**SUPPLIED MATERIAL**
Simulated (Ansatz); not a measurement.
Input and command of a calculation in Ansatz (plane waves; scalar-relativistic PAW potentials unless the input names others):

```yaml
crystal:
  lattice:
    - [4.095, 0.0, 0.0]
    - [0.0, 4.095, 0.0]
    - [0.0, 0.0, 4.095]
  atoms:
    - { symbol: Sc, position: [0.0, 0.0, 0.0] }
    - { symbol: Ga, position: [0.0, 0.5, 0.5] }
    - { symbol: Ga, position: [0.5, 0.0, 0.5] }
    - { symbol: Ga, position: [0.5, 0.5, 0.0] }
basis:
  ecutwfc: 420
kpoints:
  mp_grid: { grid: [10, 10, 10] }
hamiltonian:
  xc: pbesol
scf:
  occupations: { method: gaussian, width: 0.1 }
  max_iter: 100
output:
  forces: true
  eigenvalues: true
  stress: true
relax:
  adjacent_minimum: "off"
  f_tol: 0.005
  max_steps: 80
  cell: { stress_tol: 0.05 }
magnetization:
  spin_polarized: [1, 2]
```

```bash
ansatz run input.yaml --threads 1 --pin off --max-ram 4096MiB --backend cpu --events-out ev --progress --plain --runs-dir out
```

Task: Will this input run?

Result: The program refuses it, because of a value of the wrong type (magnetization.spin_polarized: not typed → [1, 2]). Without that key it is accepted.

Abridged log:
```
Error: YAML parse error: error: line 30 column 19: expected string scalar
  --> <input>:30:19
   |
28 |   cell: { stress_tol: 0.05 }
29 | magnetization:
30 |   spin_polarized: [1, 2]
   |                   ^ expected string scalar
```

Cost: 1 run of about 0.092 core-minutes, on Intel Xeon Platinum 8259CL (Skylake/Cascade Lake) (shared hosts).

**WORK TASK**
The response must consist solely of the lines from the top of the records through the line holding "Task: Will this input run?", copied word for word.

**EXERCISE RESULT**
Simulated (Ansatz); not a measurement.
Input and command of a calculation in Ansatz (plane waves; scalar-relativistic PAW potentials unless the input names others):

```yaml
crystal:
  lattice:
    - [4.095, 0.0, 0.0]
    - [0.0, 4.095, 0.0]
    - [0.0, 0.0, 4.095]
  atoms:
    - { symbol: Sc, position: [0.0, 0.0, 0.0] }
    - { symbol: Ga, position: [0.0, 0.5, 0.5] }
    - { symbol: Ga, position: [0.5, 0.0, 0.5] }
    - { symbol: Ga, position: [0.5, 0.5, 0.0] }
basis:
  ecutwfc: 420
kpoints:
  mp_grid: { grid: [10, 10, 10] }
hamiltonian:
  xc: pbesol
scf:
  occupations: { method: gaussian, width: 0.1 }
  max_iter: 100
output:
  forces: true
  eigenvalues: true
  stress: true
relax:
  adjacent_minimum: "off"
  f_tol: 0.005
  max_steps: 80
  cell: { stress_tol: 0.05 }
magnetization:
  spin_polarized: [1, 2]
```

```bash
ansatz run input.yaml --threads 1 --pin off --max-ram 4096MiB --backend cpu --events-out ev --progress --plain --runs-dir out
```

Task: Will this input run?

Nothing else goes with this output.